::::

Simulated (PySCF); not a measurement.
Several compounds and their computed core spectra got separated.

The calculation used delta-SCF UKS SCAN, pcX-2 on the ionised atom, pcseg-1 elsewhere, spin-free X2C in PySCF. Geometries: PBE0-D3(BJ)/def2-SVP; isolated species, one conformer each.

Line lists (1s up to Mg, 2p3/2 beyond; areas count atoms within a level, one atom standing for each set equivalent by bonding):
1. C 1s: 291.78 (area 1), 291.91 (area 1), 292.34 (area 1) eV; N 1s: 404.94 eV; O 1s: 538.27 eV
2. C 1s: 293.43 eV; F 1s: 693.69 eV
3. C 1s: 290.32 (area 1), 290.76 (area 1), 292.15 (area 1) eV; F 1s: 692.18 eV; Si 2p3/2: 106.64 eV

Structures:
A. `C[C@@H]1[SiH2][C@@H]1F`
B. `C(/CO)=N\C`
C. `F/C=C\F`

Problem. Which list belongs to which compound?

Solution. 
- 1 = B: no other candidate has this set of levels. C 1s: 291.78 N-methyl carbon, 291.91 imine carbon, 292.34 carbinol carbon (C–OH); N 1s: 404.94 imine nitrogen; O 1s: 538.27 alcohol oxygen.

::::

> **Exercise**:
Each record must appear again, word for word.

> **Exercise answer**:
Simulated (PySCF); not a measurement.
Several compounds and their computed core spectra got separated.

The calculation used delta-SCF UKS SCAN, pcX-2 on the ionised atom, pcseg-1 elsewhere, spin-free X2C in PySCF. Geometries: PBE0-D3(BJ)/def2-SVP; isolated species, one conformer each.

Line lists (1s up to Mg, 2p3/2 beyond; areas count atoms within a level, one atom standing for each set equivalent by bonding):
1. C 1s: 291.78 (area 1), 291.91 (area 1), 292.34 (area 1) eV; N 1s: 404.94 eV; O 1s: 538.27 eV
2. C 1s: 293.43 eV; F 1s: 693.69 eV
3. C 1s: 290.32 (area 1), 290.76 (area 1), 292.15 (area 1) eV; F 1s: 692.18 eV; Si 2p3/2: 106.64 eV

Structures:
A. `C[C@@H]1[SiH2][C@@H]1F`
B. `C(/CO)=N\C`
C. `F/C=C\F`

Problem. Which list belongs to which compound?

Solution. 
- 1 = B: no other candidate has this set of levels. C 1s: 291.78 N-methyl carbon, 291.91 imine carbon, 292.34 carbinol carbon (C–OH); N 1s: 404.94 imine nitrogen; O 1s: 538.27 alcohol oxygen.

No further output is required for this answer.